ASSIGNMENT. Word for word, restate every record.

============
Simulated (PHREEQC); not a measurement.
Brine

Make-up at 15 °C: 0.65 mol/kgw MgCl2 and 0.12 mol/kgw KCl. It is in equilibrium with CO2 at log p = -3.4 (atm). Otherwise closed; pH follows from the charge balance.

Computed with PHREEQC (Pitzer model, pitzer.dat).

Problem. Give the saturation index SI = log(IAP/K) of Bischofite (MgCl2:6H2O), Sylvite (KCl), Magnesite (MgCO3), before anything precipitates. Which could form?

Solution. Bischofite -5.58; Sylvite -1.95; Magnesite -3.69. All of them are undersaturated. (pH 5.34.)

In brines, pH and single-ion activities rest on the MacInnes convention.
============

EXPECTED ANSWER.
Simulated (PHREEQC); not a measurement.
Brine

Make-up at 15 °C: 0.65 mol/kgw MgCl2 and 0.12 mol/kgw KCl. It is in equilibrium with CO2 at log p = -3.4 (atm). Otherwise closed; pH follows from the charge balance.

Computed with PHREEQC (Pitzer model, pitzer.dat).

Problem. Give the saturation index SI = log(IAP/K) of Bischofite (MgCl2:6H2O), Sylvite (KCl), Magnesite (MgCO3), before anything precipitates. Which could form?

Solution. Bischofite -5.58; Sylvite -1.95; Magnesite -3.69. All of them are undersaturated. (pH 5.34.)

In brines, pH and single-ion activities rest on the MacInnes convention.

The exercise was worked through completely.